- GIVEN RECORDS
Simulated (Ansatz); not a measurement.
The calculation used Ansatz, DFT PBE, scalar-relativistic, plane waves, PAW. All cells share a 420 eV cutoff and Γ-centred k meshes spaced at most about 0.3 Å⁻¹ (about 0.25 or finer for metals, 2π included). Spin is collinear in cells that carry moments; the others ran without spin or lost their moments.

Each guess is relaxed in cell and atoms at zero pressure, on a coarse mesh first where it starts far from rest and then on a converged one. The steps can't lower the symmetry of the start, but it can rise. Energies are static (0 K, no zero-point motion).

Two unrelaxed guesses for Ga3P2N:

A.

- ACTION ITEM
Extract every entry in the listing word for word.

- EXERCISE RESULT
Simulated (Ansatz); not a measurement.
The calculation used Ansatz, DFT PBE, scalar-relativistic, plane waves, PAW. All cells share a 420 eV cutoff and Γ-centred k meshes spaced at most about 0.3 Å⁻¹ (about 0.25 or finer for metals, 2π included). Spin is collinear in cells that carry moments; the others ran without spin or lost their moments.

Each guess is relaxed in cell and atoms at zero pressure, on a coarse mesh first where it starts far from rest and then on a converged one. The steps can't lower the symmetry of the start, but it can rise. Energies are static (0 K, no zero-point motion).

Two unrelaxed guesses for Ga3P2N:

A.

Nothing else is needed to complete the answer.